---- DATA FOR REVIEW
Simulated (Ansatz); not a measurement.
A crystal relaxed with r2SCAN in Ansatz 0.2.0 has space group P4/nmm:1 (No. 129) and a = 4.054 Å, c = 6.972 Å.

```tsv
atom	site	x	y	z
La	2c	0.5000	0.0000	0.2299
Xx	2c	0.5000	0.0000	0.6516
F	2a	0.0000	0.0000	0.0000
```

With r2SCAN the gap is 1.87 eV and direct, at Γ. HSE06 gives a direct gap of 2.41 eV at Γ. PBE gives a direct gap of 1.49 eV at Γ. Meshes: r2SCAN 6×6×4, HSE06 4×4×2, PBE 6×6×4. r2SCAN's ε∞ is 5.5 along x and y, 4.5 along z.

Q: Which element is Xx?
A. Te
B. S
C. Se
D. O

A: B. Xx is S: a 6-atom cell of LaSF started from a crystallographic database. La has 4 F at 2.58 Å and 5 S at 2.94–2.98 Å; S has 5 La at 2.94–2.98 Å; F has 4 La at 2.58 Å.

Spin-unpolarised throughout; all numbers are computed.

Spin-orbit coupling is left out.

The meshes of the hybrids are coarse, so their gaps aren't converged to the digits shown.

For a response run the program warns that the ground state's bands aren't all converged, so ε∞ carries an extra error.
--------

Looking at the material above, please copy exactly every line from its first line through the line containing "The meshes of", with both ends included and nothing else.

**EXERCISE RESULT:**
Simulated (Ansatz); not a measurement.
A crystal relaxed with r2SCAN in Ansatz 0.2.0 has space group P4/nmm:1 (No. 129) and a = 4.054 Å, c = 6.972 Å.

```tsv
atom	site	x	y	z
La	2c	0.5000	0.0000	0.2299
Xx	2c	0.5000	0.0000	0.6516
F	2a	0.0000	0.0000	0.0000
```

With r2SCAN the gap is 1.87 eV and direct, at Γ. HSE06 gives a direct gap of 2.41 eV at Γ. PBE gives a direct gap of 1.49 eV at Γ. Meshes: r2SCAN 6×6×4, HSE06 4×4×2, PBE 6×6×4. r2SCAN's ε∞ is 5.5 along x and y, 4.5 along z.

Q: Which element is Xx?
A. Te
B. S
C. Se
D. O

A: B. Xx is S: a 6-atom cell of LaSF started from a crystallographic database. La has 4 F at 2.58 Å and 5 S at 2.94–2.98 Å; S has 5 La at 2.94–2.98 Å; F has 4 La at 2.58 Å.

Spin-unpolarised throughout; all numbers are computed.

Spin-orbit coupling is left out.

The meshes of the hybrids are coarse, so their gaps aren't converged to the digits shown.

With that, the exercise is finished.